Information provided
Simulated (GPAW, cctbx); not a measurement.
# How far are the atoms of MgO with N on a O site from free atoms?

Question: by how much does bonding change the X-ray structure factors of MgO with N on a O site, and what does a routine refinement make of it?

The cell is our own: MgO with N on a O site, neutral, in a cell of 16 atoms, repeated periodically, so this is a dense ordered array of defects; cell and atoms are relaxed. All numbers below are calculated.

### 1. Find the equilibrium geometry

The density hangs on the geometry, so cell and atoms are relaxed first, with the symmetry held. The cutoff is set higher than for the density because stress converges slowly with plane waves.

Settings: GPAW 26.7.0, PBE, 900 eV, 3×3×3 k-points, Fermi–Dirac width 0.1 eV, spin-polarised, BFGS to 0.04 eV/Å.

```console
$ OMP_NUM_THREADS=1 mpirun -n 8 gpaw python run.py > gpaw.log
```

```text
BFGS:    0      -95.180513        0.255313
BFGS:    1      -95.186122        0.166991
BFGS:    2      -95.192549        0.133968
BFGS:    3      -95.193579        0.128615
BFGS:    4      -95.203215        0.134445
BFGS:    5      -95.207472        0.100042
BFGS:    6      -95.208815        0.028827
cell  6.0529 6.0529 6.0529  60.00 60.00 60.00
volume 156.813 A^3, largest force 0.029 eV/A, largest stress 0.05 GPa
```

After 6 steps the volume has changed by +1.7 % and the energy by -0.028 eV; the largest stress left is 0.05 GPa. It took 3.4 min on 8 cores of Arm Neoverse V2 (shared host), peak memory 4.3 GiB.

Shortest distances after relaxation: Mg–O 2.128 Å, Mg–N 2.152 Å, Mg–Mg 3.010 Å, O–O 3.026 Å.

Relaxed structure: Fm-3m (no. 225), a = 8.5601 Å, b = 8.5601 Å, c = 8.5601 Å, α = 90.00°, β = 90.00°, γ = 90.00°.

Required action
Would you please copy, word for word, everything above from the line containing "# How far are" down to the line containing "The density hangs", those two lines included?

Expected answer
# How far are the atoms of MgO with N on a O site from free atoms?

Question: by how much does bonding change the X-ray structure factors of MgO with N on a O site, and what does a routine refinement make of it?

The cell is our own: MgO with N on a O site, neutral, in a cell of 16 atoms, repeated periodically, so this is a dense ordered array of defects; cell and atoms are relaxed. All numbers below are calculated.

### 1. Find the equilibrium geometry

The density hangs on the geometry, so cell and atoms are relaxed first, with the symmetry held. The cutoff is set higher than for the density because stress converges slowly with plane waves.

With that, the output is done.